> **Activity**:
What follows is a listing to be transcribed exactly.

══════════

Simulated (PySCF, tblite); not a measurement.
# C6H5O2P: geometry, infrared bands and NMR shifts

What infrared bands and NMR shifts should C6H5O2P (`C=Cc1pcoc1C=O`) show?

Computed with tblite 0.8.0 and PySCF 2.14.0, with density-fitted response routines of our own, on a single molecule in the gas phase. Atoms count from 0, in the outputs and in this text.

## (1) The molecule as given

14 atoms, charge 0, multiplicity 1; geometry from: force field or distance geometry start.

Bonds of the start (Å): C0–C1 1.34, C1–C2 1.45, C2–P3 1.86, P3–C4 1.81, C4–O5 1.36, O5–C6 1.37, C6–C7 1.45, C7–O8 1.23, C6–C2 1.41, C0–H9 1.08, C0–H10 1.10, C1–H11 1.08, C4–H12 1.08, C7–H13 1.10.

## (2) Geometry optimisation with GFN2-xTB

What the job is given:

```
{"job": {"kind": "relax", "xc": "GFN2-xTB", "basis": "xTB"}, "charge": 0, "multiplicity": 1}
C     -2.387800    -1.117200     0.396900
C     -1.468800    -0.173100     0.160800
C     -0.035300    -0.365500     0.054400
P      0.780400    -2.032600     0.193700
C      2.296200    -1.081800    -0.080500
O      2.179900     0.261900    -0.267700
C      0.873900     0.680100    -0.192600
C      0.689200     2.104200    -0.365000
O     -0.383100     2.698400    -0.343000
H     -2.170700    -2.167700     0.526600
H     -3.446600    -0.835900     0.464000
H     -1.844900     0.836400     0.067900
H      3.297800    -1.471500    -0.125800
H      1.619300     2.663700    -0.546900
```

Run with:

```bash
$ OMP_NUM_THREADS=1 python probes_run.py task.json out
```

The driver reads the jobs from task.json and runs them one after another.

══════════

> **Response**:
Simulated (PySCF, tblite); not a measurement.
# C6H5O2P: geometry, infrared bands and NMR shifts

What infrared bands and NMR shifts should C6H5O2P (`C=Cc1pcoc1C=O`) show?

Computed with tblite 0.8.0 and PySCF 2.14.0, with density-fitted response routines of our own, on a single molecule in the gas phase. Atoms count from 0, in the outputs and in this text.

## (1) The molecule as given

14 atoms, charge 0, multiplicity 1; geometry from: force field or distance geometry start.

Bonds of the start (Å): C0–C1 1.34, C1–C2 1.45, C2–P3 1.86, P3–C4 1.81, C4–O5 1.36, O5–C6 1.37, C6–C7 1.45, C7–O8 1.23, C6–C2 1.41, C0–H9 1.08, C0–H10 1.10, C1–H11 1.08, C4–H12 1.08, C7–H13 1.10.

## (2) Geometry optimisation with GFN2-xTB

What the job is given:

```
{"job": {"kind": "relax", "xc": "GFN2-xTB", "basis": "xTB"}, "charge": 0, "multiplicity": 1}
C     -2.387800    -1.117200     0.396900
C     -1.468800    -0.173100     0.160800
C     -0.035300    -0.365500     0.054400
P      0.780400    -2.032600     0.193700
C      2.296200    -1.081800    -0.080500
O      2.179900     0.261900    -0.267700
C      0.873900     0.680100    -0.192600
C      0.689200     2.104200    -0.365000
O     -0.383100     2.698400    -0.343000
H     -2.170700    -2.167700     0.526600
H     -3.446600    -0.835900     0.464000
H     -1.844900     0.836400     0.067900
H      3.297800    -1.471500    -0.125800
H      1.619300     2.663700    -0.546900
```

Run with:

```bash
$ OMP_NUM_THREADS=1 python probes_run.py task.json out
```

The driver reads the jobs from task.json and runs them one after another.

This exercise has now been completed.